**WORK REQUEST**:
The whole listing needs to be returned exactly as it appears.

[DATASET — start]

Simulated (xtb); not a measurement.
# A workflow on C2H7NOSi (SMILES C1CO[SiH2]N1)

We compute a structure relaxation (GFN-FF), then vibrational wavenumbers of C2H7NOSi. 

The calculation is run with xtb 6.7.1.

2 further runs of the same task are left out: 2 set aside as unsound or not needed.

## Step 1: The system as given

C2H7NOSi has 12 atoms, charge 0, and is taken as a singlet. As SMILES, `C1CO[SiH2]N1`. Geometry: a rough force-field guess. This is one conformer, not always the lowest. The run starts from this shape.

[DATASET — finish]

**WORKED SOLUTION**:
Simulated (xtb); not a measurement.
# A workflow on C2H7NOSi (SMILES C1CO[SiH2]N1)

We compute a structure relaxation (GFN-FF), then vibrational wavenumbers of C2H7NOSi. 

The calculation is run with xtb 6.7.1.

2 further runs of the same task are left out: 2 set aside as unsound or not needed.

## Step 1: The system as given

C2H7NOSi has 12 atoms, charge 0, and is taken as a singlet. As SMILES, `C1CO[SiH2]N1`. Geometry: a rough force-field guess. This is one conformer, not always the lowest. The run starts from this shape.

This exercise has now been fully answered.